**DATASET RECORDS:**
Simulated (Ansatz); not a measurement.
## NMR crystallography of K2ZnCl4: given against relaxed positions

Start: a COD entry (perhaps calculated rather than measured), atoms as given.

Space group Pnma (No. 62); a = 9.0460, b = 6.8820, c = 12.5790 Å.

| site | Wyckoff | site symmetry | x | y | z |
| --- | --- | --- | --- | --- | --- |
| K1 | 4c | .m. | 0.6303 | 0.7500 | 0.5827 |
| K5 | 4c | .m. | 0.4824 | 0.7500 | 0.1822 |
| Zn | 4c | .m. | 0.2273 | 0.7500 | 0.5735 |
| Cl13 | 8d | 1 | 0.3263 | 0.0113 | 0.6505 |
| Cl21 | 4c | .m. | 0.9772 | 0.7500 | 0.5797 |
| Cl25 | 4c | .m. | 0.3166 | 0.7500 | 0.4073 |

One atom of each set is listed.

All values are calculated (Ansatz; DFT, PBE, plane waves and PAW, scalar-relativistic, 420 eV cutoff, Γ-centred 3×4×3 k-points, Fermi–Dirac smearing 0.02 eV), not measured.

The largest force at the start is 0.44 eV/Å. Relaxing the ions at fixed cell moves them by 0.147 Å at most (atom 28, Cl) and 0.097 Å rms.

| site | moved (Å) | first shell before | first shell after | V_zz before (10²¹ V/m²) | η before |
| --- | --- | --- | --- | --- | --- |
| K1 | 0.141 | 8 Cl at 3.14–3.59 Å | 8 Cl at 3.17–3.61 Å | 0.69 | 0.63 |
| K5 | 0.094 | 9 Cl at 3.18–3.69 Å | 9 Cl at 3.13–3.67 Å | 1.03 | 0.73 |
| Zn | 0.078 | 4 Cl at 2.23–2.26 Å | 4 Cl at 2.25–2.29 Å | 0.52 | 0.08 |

**ASSIGNED TASK:**
Quote the listing above from its first line to the line with "0.0113 | 0.6505 |", inclusive, and add nothing.

**YOUR RESPONSE:**
Simulated (Ansatz); not a measurement.
## NMR crystallography of K2ZnCl4: given against relaxed positions

Start: a COD entry (perhaps calculated rather than measured), atoms as given.

Space group Pnma (No. 62); a = 9.0460, b = 6.8820, c = 12.5790 Å.

| site | Wyckoff | site symmetry | x | y | z |
| --- | --- | --- | --- | --- | --- |
| K1 | 4c | .m. | 0.6303 | 0.7500 | 0.5827 |
| K5 | 4c | .m. | 0.4824 | 0.7500 | 0.1822 |
| Zn | 4c | .m. | 0.2273 | 0.7500 | 0.5735 |
| Cl13 | 8d | 1 | 0.3263 | 0.0113 | 0.6505 |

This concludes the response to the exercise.